DATA EXCERPTS -
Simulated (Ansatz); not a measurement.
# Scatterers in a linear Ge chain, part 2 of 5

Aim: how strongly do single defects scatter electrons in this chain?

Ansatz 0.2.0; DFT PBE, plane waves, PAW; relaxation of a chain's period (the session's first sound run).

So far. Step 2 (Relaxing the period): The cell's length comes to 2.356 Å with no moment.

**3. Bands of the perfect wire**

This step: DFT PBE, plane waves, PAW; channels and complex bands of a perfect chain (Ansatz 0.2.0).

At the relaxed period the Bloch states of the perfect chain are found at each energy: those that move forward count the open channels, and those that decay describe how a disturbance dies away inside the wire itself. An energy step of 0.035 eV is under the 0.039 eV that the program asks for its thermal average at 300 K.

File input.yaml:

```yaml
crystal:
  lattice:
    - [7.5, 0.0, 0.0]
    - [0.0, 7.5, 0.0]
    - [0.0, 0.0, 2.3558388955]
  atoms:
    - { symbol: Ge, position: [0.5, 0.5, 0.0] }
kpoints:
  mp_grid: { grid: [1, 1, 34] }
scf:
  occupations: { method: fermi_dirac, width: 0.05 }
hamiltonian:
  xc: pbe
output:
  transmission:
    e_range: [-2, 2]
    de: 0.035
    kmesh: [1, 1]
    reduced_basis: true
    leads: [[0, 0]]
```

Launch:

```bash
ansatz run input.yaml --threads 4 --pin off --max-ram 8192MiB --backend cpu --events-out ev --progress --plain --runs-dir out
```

ACTION ITEM - What you return should be the lines from the beginning of the records through the one that contains "This step: DFT", repeated exactly and with no additions.

TASK OUTPUT -
Simulated (Ansatz); not a measurement.
# Scatterers in a linear Ge chain, part 2 of 5

Aim: how strongly do single defects scatter electrons in this chain?

Ansatz 0.2.0; DFT PBE, plane waves, PAW; relaxation of a chain's period (the session's first sound run).

So far. Step 2 (Relaxing the period): The cell's length comes to 2.356 Å with no moment.

**3. Bands of the perfect wire**

This step: DFT PBE, plane waves, PAW; channels and complex bands of a perfect chain (Ansatz 0.2.0).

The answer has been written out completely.